• _TASK ITEM_
Return every entry exactly. Leave nothing out.

┄┄┄┄┄┄┄┄┄┄

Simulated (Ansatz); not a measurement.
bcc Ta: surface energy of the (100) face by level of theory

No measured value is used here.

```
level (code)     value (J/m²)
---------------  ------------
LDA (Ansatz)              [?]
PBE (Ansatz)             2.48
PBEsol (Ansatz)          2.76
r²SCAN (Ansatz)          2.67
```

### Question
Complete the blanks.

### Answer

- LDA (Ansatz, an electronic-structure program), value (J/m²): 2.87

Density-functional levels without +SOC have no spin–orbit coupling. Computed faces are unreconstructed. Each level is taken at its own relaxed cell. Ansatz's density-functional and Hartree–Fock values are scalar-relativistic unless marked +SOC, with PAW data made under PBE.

┄┄┄┄┄┄┄┄┄┄

• _ANSWER BOX_
Simulated (Ansatz); not a measurement.
bcc Ta: surface energy of the (100) face by level of theory

No measured value is used here.

```
level (code)     value (J/m²)
---------------  ------------
LDA (Ansatz)              [?]
PBE (Ansatz)             2.48
PBEsol (Ansatz)          2.76
r²SCAN (Ansatz)          2.67
```

### Question
Complete the blanks.

### Answer

- LDA (Ansatz, an electronic-structure program), value (J/m²): 2.87

Density-functional levels without +SOC have no spin–orbit coupling. Computed faces are unreconstructed. Each level is taken at its own relaxed cell. Ansatz's density-functional and Hartree–Fock values are scalar-relativistic unless marked +SOC, with PAW data made under PBE.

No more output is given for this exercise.